=-=-=-=-=
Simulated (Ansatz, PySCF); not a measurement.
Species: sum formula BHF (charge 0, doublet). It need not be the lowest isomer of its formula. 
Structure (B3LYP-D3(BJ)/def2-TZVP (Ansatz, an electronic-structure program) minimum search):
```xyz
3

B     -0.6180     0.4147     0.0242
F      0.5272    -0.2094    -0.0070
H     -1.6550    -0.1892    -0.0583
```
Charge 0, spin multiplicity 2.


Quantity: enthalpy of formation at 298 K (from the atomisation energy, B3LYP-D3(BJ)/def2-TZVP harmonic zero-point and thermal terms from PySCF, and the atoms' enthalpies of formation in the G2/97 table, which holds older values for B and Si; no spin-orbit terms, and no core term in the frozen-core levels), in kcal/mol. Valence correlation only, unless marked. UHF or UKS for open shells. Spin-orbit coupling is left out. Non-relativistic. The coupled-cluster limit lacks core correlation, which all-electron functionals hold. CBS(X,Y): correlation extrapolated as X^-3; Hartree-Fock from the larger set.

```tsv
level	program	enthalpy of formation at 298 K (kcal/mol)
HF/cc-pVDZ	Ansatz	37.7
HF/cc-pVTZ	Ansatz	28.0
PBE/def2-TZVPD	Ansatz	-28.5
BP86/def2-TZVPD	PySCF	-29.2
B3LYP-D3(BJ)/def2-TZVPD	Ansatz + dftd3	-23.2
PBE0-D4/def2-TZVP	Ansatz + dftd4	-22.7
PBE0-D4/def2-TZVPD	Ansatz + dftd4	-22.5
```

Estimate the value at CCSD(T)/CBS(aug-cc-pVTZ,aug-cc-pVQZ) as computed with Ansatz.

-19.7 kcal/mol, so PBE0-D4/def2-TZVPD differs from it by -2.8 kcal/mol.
=-=-=-=-=

**WORK ORDER:** Repeat exactly the lines above from the one with "Species: sum formula" up to and including the one with "Charge 0, spin multiplicity 2.". No other line belongs in the reply.

**RESPONSE BOX:**
Species: sum formula BHF (charge 0, doublet). It need not be the lowest isomer of its formula. 
Structure (B3LYP-D3(BJ)/def2-TZVP (Ansatz, an electronic-structure program) minimum search):
```xyz
3

B     -0.6180     0.4147     0.0242
F      0.5272    -0.2094    -0.0070
H     -1.6550    -0.1892    -0.0583
```
Charge 0, spin multiplicity 2.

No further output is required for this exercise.